SUPPLIED MATERIAL:
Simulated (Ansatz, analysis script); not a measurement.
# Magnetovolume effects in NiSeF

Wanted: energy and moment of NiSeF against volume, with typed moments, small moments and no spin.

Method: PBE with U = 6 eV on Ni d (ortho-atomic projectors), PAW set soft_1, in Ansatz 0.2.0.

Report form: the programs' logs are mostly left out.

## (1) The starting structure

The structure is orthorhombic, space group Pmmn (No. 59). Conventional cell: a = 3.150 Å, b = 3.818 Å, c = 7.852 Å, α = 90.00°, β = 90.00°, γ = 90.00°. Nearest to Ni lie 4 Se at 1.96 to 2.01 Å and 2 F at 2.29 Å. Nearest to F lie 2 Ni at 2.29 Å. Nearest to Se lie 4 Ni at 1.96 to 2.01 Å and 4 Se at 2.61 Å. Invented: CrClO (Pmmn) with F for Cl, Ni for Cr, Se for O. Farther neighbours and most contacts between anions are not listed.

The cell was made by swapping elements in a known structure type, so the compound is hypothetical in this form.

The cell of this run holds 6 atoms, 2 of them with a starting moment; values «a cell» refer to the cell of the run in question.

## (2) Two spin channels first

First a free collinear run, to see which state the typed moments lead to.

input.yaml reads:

ASSIGNMENT:
Repeat the records exactly, including every line.

ANSWER SPACE:
Simulated (Ansatz, analysis script); not a measurement.
# Magnetovolume effects in NiSeF

Wanted: energy and moment of NiSeF against volume, with typed moments, small moments and no spin.

Method: PBE with U = 6 eV on Ni d (ortho-atomic projectors), PAW set soft_1, in Ansatz 0.2.0.

Report form: the programs' logs are mostly left out.

## (1) The starting structure

The structure is orthorhombic, space group Pmmn (No. 59). Conventional cell: a = 3.150 Å, b = 3.818 Å, c = 7.852 Å, α = 90.00°, β = 90.00°, γ = 90.00°. Nearest to Ni lie 4 Se at 1.96 to 2.01 Å and 2 F at 2.29 Å. Nearest to F lie 2 Ni at 2.29 Å. Nearest to Se lie 4 Ni at 1.96 to 2.01 Å and 4 Se at 2.61 Å. Invented: CrClO (Pmmn) with F for Cl, Ni for Cr, Se for O. Farther neighbours and most contacts between anions are not listed.

The cell was made by swapping elements in a known structure type, so the compound is hypothetical in this form.

The cell of this run holds 6 atoms, 2 of them with a starting moment; values «a cell» refer to the cell of the run in question.

## (2) Two spin channels first

First a free collinear run, to see which state the typed moments lead to.

input.yaml reads:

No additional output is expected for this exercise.